Work instruction:
Your task is to transcribe, without alteration, the lines from the top of the material below through the line bearing "Which of the two is the end point?", inclusive.

Entries shown:
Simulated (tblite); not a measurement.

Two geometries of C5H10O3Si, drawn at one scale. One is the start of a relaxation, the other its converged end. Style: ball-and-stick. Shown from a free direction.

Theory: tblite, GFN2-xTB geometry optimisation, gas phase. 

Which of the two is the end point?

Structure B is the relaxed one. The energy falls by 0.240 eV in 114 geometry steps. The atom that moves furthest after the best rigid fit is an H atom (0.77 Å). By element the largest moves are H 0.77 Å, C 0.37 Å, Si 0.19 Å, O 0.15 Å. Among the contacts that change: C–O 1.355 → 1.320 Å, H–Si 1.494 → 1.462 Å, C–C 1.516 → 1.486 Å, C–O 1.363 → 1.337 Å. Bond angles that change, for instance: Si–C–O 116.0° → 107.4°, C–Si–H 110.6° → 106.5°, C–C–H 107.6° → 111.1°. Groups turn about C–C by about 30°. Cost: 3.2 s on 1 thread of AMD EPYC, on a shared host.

Problem solution:
Simulated (tblite); not a measurement.

Two geometries of C5H10O3Si, drawn at one scale. One is the start of a relaxation, the other its converged end. Style: ball-and-stick. Shown from a free direction.

Theory: tblite, GFN2-xTB geometry optimisation, gas phase. 

Which of the two is the end point?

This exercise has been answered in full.